**WORK ITEM**
Retype each entry exactly.

________

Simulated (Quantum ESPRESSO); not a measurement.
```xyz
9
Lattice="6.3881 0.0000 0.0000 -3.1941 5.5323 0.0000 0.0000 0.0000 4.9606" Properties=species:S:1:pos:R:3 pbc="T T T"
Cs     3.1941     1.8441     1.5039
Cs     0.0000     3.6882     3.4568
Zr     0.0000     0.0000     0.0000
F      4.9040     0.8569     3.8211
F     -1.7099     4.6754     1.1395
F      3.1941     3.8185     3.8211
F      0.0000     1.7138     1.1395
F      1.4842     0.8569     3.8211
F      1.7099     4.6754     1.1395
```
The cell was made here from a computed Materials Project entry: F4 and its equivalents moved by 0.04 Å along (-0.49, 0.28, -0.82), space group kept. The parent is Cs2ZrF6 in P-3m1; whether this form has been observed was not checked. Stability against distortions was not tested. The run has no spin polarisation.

________

**TASK SOLUTION**
Simulated (Quantum ESPRESSO); not a measurement.
```xyz
9
Lattice="6.3881 0.0000 0.0000 -3.1941 5.5323 0.0000 0.0000 0.0000 4.9606" Properties=species:S:1:pos:R:3 pbc="T T T"
Cs     3.1941     1.8441     1.5039
Cs     0.0000     3.6882     3.4568
Zr     0.0000     0.0000     0.0000
F      4.9040     0.8569     3.8211
F     -1.7099     4.6754     1.1395
F      3.1941     3.8185     3.8211
F      0.0000     1.7138     1.1395
F      1.4842     0.8569     3.8211
F      1.7099     4.6754     1.1395
```
The cell was made here from a computed Materials Project entry: F4 and its equivalents moved by 0.04 Å along (-0.49, 0.28, -0.82), space group kept. The parent is Cs2ZrF6 in P-3m1; whether this form has been observed was not checked. Stability against distortions was not tested. The run has no spin polarisation.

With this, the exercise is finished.